→ EXERCISE: Only the lines from the top of the following listing through the line with "Numbers of over" belong in your answer, exactly as written.

^^^^^^^^

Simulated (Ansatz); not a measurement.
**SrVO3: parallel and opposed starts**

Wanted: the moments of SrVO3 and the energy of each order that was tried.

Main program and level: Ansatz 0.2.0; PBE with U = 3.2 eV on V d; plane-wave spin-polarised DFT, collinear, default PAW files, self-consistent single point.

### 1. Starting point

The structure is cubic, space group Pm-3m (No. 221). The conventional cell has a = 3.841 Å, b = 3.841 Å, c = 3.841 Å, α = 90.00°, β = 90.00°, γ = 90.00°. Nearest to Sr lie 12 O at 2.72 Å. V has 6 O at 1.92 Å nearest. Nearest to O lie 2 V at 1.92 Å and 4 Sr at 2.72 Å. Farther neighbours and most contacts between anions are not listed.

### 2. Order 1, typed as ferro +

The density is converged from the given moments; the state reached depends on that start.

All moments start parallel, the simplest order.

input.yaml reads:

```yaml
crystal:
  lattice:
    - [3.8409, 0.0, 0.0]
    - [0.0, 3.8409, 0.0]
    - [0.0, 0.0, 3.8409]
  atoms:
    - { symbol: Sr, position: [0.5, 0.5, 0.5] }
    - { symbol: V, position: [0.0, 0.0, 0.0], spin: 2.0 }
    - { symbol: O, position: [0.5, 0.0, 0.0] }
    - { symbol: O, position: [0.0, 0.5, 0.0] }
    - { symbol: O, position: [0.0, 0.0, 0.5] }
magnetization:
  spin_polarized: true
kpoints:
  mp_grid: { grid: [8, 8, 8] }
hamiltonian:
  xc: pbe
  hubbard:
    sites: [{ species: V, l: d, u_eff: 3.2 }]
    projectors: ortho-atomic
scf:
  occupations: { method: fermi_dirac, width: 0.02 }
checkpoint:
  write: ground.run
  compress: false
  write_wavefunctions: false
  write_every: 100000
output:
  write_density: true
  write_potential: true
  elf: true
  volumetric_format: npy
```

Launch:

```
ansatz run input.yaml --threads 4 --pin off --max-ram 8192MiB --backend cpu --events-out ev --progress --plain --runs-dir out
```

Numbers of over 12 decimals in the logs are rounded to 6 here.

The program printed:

^^^^^^^^

→ YOUR RESPONSE:
Simulated (Ansatz); not a measurement.
**SrVO3: parallel and opposed starts**

Wanted: the moments of SrVO3 and the energy of each order that was tried.

Main program and level: Ansatz 0.2.0; PBE with U = 3.2 eV on V d; plane-wave spin-polarised DFT, collinear, default PAW files, self-consistent single point.

### 1. Starting point

The structure is cubic, space group Pm-3m (No. 221). The conventional cell has a = 3.841 Å, b = 3.841 Å, c = 3.841 Å, α = 90.00°, β = 90.00°, γ = 90.00°. Nearest to Sr lie 12 O at 2.72 Å. V has 6 O at 1.92 Å nearest. Nearest to O lie 2 V at 1.92 Å and 4 Sr at 2.72 Å. Farther neighbours and most contacts between anions are not listed.

### 2. Order 1, typed as ferro +

The density is converged from the given moments; the state reached depends on that start.

All moments start parallel, the simplest order.

input.yaml reads:

```yaml
crystal:
  lattice:
    - [3.8409, 0.0, 0.0]
    - [0.0, 3.8409, 0.0]
    - [0.0, 0.0, 3.8409]
  atoms:
    - { symbol: Sr, position: [0.5, 0.5, 0.5] }
    - { symbol: V, position: [0.0, 0.0, 0.0], spin: 2.0 }
    - { symbol: O, position: [0.5, 0.0, 0.0] }
    - { symbol: O, position: [0.0, 0.5, 0.0] }
    - { symbol: O, position: [0.0, 0.0, 0.5] }
magnetization:
  spin_polarized: true
kpoints:
  mp_grid: { grid: [8, 8, 8] }
hamiltonian:
  xc: pbe
  hubbard:
    sites: [{ species: V, l: d, u_eff: 3.2 }]
    projectors: ortho-atomic
scf:
  occupations: { method: fermi_dirac, width: 0.02 }
checkpoint:
  write: ground.run
  compress: false
  write_wavefunctions: false
  write_every: 100000
output:
  write_density: true
  write_potential: true
  elf: true
  volumetric_format: npy
```

Launch:

```
ansatz run input.yaml --threads 4 --pin off --max-ram 8192MiB --backend cpu --events-out ev --progress --plain --runs-dir out
```

Numbers of over 12 decimals in the logs are rounded to 6 here.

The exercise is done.